○ ○ ○ ○ ○ ○ ○

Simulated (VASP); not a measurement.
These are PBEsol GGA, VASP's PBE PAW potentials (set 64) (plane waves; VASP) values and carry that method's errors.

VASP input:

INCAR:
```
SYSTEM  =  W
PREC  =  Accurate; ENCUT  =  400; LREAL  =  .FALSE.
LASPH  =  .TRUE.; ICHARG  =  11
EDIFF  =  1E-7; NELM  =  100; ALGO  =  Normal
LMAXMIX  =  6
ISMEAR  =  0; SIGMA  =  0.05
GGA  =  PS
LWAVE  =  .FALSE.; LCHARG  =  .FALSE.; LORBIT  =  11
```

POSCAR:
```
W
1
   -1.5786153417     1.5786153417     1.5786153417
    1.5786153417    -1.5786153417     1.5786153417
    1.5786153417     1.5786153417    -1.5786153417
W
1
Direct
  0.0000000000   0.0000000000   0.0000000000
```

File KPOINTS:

○ ○ ○ ○ ○ ○ ○

The listing above should be returned in full, exactly as shown.

▶ [Written solution]:
Simulated (VASP); not a measurement.
These are PBEsol GGA, VASP's PBE PAW potentials (set 64) (plane waves; VASP) values and carry that method's errors.

VASP input:

INCAR:
```
SYSTEM  =  W
PREC  =  Accurate; ENCUT  =  400; LREAL  =  .FALSE.
LASPH  =  .TRUE.; ICHARG  =  11
EDIFF  =  1E-7; NELM  =  100; ALGO  =  Normal
LMAXMIX  =  6
ISMEAR  =  0; SIGMA  =  0.05
GGA  =  PS
LWAVE  =  .FALSE.; LCHARG  =  .FALSE.; LORBIT  =  11
```

POSCAR:
```
W
1
   -1.5786153417     1.5786153417     1.5786153417
    1.5786153417    -1.5786153417     1.5786153417
    1.5786153417     1.5786153417    -1.5786153417
W
1
Direct
  0.0000000000   0.0000000000   0.0000000000
```

File KPOINTS:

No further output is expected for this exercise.